........

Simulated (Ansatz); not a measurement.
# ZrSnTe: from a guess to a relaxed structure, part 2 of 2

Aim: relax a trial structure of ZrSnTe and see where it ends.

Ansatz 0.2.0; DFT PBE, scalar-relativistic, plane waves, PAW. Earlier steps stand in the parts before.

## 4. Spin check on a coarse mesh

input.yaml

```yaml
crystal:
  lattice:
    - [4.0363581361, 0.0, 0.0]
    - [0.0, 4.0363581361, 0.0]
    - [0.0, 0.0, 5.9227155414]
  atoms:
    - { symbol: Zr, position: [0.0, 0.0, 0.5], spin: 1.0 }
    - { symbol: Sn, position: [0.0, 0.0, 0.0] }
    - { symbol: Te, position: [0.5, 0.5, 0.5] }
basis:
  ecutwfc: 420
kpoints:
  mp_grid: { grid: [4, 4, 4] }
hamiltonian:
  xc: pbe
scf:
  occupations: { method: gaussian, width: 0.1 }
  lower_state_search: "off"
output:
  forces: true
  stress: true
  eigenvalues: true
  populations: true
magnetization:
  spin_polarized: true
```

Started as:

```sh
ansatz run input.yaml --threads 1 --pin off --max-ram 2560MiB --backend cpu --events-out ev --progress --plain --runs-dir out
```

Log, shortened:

........

● **Requirement**
Up to and including the line with "Aim: relax a", write out the records above exactly, starting from their first line.

● **Your solution**
Simulated (Ansatz); not a measurement.
# ZrSnTe: from a guess to a relaxed structure, part 2 of 2

Aim: relax a trial structure of ZrSnTe and see where it ends.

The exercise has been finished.